------------------------------------

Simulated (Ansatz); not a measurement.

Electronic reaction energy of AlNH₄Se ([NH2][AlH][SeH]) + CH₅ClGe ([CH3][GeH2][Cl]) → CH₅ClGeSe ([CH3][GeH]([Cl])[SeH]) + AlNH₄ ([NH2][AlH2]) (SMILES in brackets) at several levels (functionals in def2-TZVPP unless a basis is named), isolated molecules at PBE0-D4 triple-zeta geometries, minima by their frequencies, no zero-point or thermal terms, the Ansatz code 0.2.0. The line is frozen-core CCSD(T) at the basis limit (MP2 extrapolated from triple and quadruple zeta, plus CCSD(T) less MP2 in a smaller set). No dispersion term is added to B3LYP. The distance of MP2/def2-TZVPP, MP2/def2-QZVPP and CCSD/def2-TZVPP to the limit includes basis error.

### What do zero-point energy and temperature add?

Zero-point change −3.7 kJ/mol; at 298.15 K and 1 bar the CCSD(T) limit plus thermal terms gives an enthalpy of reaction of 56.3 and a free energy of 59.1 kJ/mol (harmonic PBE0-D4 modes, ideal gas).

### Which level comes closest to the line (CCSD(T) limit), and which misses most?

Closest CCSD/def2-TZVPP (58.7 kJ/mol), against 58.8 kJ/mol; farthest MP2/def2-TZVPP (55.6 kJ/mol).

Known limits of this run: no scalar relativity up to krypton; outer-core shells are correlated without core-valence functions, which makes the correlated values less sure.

------------------------------------

> [Assignment] Everything from the line with "### What do" through the line with "Closest CCSD/def2-TZVPP (58.7" should be written out exactly as it appears above, end lines included, and nothing outside that range.

> [Exercise answer]
### What do zero-point energy and temperature add?

Zero-point change −3.7 kJ/mol; at 298.15 K and 1 bar the CCSD(T) limit plus thermal terms gives an enthalpy of reaction of 56.3 and a free energy of 59.1 kJ/mol (harmonic PBE0-D4 modes, ideal gas).

### Which level comes closest to the line (CCSD(T) limit), and which misses most?

Closest CCSD/def2-TZVPP (58.7 kJ/mol), against 58.8 kJ/mol; farthest MP2/def2-TZVPP (55.6 kJ/mol).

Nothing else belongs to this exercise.